**Work task:**
Write out all of the records, keeping each one exactly as written.

**Given data:**
────────────────────

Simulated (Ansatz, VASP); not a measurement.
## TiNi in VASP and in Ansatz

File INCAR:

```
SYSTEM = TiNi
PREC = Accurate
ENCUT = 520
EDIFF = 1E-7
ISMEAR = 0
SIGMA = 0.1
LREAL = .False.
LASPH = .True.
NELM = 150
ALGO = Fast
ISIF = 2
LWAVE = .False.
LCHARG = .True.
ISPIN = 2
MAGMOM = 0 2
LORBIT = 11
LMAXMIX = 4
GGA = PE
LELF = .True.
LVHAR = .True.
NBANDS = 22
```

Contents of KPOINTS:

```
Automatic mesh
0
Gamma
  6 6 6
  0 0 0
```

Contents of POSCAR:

────────────────────

**Response:**
Simulated (Ansatz, VASP); not a measurement.
## TiNi in VASP and in Ansatz

File INCAR:

```
SYSTEM = TiNi
PREC = Accurate
ENCUT = 520
EDIFF = 1E-7
ISMEAR = 0
SIGMA = 0.1
LREAL = .False.
LASPH = .True.
NELM = 150
ALGO = Fast
ISIF = 2
LWAVE = .False.
LCHARG = .True.
ISPIN = 2
MAGMOM = 0 2
LORBIT = 11
LMAXMIX = 4
GGA = PE
LELF = .True.
LVHAR = .True.
NBANDS = 22
```

Contents of KPOINTS:

```
Automatic mesh
0
Gamma
  6 6 6
  0 0 0
```

Contents of POSCAR:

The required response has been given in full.